◆ **Action item**: Exactly reproduce the data from its first line through the line with "Its results: band", leaving out every line after it.

◆ **Data supplied**:
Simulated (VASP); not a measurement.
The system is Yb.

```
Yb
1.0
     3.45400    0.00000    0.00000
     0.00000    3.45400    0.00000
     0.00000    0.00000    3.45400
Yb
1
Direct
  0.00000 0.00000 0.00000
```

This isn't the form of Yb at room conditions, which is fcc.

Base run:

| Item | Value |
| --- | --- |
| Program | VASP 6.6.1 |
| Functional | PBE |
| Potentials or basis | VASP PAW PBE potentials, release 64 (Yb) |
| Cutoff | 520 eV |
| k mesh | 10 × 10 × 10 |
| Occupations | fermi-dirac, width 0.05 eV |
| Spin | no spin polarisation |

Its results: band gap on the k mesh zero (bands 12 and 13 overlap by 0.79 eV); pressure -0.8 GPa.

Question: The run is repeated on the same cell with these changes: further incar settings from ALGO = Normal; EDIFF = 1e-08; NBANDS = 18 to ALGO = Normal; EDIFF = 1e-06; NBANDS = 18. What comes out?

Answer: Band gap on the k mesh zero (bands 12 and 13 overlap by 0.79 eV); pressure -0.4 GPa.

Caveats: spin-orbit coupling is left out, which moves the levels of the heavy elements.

◆ **Answer area**:
Simulated (VASP); not a measurement.
The system is Yb.

```
Yb
1.0
     3.45400    0.00000    0.00000
     0.00000    3.45400    0.00000
     0.00000    0.00000    3.45400
Yb
1
Direct
  0.00000 0.00000 0.00000
```

This isn't the form of Yb at room conditions, which is fcc.

Base run:

| Item | Value |
| --- | --- |
| Program | VASP 6.6.1 |
| Functional | PBE |
| Potentials or basis | VASP PAW PBE potentials, release 64 (Yb) |
| Cutoff | 520 eV |
| k mesh | 10 × 10 × 10 |
| Occupations | fermi-dirac, width 0.05 eV |
| Spin | no spin polarisation |

Its results: band gap on the k mesh zero (bands 12 and 13 overlap by 0.79 eV); pressure -0.8 GPa.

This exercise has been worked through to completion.